**PROVIDED RECORDS:**
-- -- --
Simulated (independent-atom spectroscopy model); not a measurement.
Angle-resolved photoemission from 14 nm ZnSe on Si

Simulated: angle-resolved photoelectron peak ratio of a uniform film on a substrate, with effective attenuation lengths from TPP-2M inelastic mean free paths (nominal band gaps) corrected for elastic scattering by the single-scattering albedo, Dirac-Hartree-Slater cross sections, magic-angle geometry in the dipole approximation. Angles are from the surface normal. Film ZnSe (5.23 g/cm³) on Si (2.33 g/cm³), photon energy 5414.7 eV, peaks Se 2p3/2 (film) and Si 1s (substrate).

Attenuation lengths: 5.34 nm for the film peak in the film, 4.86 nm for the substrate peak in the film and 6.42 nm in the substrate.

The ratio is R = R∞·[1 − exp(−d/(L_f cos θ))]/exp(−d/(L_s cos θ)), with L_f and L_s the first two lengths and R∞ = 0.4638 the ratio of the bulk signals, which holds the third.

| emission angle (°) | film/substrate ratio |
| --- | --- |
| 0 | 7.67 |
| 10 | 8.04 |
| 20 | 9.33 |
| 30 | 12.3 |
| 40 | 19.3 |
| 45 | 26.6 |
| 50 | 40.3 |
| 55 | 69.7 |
-- -- --

**WORK REQUEST:** Could you write out, exactly as they stand, only the lines above that begin at the line with "Angle-resolved photoemission from" and stop after the line with "Simulated: angle-resolved photoelectron"?

**YOUR SOLUTION:**
Angle-resolved photoemission from 14 nm ZnSe on Si

Simulated: angle-resolved photoelectron peak ratio of a uniform film on a substrate, with effective attenuation lengths from TPP-2M inelastic mean free paths (nominal band gaps) corrected for elastic scattering by the single-scattering albedo, Dirac-Hartree-Slater cross sections, magic-angle geometry in the dipole approximation. Angles are from the surface normal. Film ZnSe (5.23 g/cm³) on Si (2.33 g/cm³), photon energy 5414.7 eV, peaks Se 2p3/2 (film) and Si 1s (substrate).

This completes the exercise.